##### EXCERPTED DATA #####
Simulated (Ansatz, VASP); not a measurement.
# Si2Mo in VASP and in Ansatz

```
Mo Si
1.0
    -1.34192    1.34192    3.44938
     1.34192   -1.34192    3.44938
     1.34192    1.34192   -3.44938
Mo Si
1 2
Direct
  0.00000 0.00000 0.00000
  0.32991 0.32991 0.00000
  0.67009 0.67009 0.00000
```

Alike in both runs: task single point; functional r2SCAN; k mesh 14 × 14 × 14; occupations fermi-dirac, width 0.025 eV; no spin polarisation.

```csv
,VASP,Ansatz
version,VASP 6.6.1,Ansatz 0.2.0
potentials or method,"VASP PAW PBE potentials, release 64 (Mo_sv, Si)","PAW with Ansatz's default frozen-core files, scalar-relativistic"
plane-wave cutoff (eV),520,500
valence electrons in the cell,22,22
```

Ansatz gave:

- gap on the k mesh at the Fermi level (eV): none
#####

*ASSIGNMENT:*
Repeat all of the records verbatim, leaving nothing out.

*ANSWER AREA:*
Simulated (Ansatz, VASP); not a measurement.
# Si2Mo in VASP and in Ansatz

```
Mo Si
1.0
    -1.34192    1.34192    3.44938
     1.34192   -1.34192    3.44938
     1.34192    1.34192   -3.44938
Mo Si
1 2
Direct
  0.00000 0.00000 0.00000
  0.32991 0.32991 0.00000
  0.67009 0.67009 0.00000
```

Alike in both runs: task single point; functional r2SCAN; k mesh 14 × 14 × 14; occupations fermi-dirac, width 0.025 eV; no spin polarisation.

```csv
,VASP,Ansatz
version,VASP 6.6.1,Ansatz 0.2.0
potentials or method,"VASP PAW PBE potentials, release 64 (Mo_sv, Si)","PAW with Ansatz's default frozen-core files, scalar-relativistic"
plane-wave cutoff (eV),520,500
valence electrons in the cell,22,22
```

Ansatz gave:

- gap on the k mesh at the Fermi level (eV): none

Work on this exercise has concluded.